· · · · · · ·

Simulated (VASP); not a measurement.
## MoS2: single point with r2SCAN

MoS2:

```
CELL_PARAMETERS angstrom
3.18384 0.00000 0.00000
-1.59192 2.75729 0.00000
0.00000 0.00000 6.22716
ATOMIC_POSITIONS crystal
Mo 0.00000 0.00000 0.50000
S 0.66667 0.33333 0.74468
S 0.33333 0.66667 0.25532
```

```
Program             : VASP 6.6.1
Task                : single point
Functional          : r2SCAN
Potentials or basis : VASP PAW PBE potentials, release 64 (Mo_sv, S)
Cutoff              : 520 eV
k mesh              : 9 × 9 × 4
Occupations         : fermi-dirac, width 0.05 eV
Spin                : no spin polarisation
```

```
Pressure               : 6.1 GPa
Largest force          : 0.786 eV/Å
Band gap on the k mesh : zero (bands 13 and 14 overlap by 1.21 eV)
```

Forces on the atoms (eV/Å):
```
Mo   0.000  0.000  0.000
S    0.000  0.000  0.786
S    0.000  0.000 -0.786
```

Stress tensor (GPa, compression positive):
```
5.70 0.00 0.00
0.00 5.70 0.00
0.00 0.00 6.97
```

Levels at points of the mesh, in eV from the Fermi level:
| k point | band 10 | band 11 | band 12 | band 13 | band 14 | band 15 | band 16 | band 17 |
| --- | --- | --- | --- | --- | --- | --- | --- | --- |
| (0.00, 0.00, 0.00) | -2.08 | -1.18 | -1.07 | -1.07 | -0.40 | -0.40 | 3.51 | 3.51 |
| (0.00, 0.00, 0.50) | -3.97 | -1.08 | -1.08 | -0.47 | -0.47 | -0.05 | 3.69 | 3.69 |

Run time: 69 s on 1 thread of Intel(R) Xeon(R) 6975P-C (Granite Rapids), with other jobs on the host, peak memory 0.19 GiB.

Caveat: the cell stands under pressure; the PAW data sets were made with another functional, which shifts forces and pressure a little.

· · · · · · ·

What is needed is a word-for-word copy of the records above, from the first line through the line that contains "Run time: 69".

• Result:
Simulated (VASP); not a measurement.
## MoS2: single point with r2SCAN

MoS2:

```
CELL_PARAMETERS angstrom
3.18384 0.00000 0.00000
-1.59192 2.75729 0.00000
0.00000 0.00000 6.22716
ATOMIC_POSITIONS crystal
Mo 0.00000 0.00000 0.50000
S 0.66667 0.33333 0.74468
S 0.33333 0.66667 0.25532
```

```
Program             : VASP 6.6.1
Task                : single point
Functional          : r2SCAN
Potentials or basis : VASP PAW PBE potentials, release 64 (Mo_sv, S)
Cutoff              : 520 eV
k mesh              : 9 × 9 × 4
Occupations         : fermi-dirac, width 0.05 eV
Spin                : no spin polarisation
```

```
Pressure               : 6.1 GPa
Largest force          : 0.786 eV/Å
Band gap on the k mesh : zero (bands 13 and 14 overlap by 1.21 eV)
```

Forces on the atoms (eV/Å):
```
Mo   0.000  0.000  0.000
S    0.000  0.000  0.786
S    0.000  0.000 -0.786
```

Stress tensor (GPa, compression positive):
```
5.70 0.00 0.00
0.00 5.70 0.00
0.00 0.00 6.97
```

Levels at points of the mesh, in eV from the Fermi level:
| k point | band 10 | band 11 | band 12 | band 13 | band 14 | band 15 | band 16 | band 17 |
| --- | --- | --- | --- | --- | --- | --- | --- | --- |
| (0.00, 0.00, 0.00) | -2.08 | -1.18 | -1.07 | -1.07 | -0.40 | -0.40 | 3.51 | 3.51 |
| (0.00, 0.00, 0.50) | -3.97 | -1.08 | -1.08 | -0.47 | -0.47 | -0.05 | 3.69 | 3.69 |

Run time: 69 s on 1 thread of Intel(R) Xeon(R) 6975P-C (Granite Rapids), with other jobs on the host, peak memory 0.19 GiB.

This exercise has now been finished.